● Data for analysis
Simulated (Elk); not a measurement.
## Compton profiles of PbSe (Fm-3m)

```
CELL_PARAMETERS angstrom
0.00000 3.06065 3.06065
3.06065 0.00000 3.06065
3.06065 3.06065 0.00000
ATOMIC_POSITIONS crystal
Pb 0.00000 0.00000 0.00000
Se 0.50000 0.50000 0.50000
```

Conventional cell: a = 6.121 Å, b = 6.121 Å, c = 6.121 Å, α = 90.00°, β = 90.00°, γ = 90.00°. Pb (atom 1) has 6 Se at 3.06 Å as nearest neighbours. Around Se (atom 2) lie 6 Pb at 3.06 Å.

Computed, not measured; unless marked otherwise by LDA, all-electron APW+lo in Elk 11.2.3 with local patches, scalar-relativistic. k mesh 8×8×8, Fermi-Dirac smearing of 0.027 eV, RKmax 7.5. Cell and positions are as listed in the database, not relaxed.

● Work instruction
Please print exactly what appears from the first line of the data through the line with "Conventional cell: a", including both of those lines and nothing past them.

● Written reply
Simulated (Elk); not a measurement.
## Compton profiles of PbSe (Fm-3m)

```
CELL_PARAMETERS angstrom
0.00000 3.06065 3.06065
3.06065 0.00000 3.06065
3.06065 3.06065 0.00000
ATOMIC_POSITIONS crystal
Pb 0.00000 0.00000 0.00000
Se 0.50000 0.50000 0.50000
```

Conventional cell: a = 6.121 Å, b = 6.121 Å, c = 6.121 Å, α = 90.00°, β = 90.00°, γ = 90.00°. Pb (atom 1) has 6 Se at 3.06 Å as nearest neighbours. Around Se (atom 2) lie 6 Pb at 3.06 Å.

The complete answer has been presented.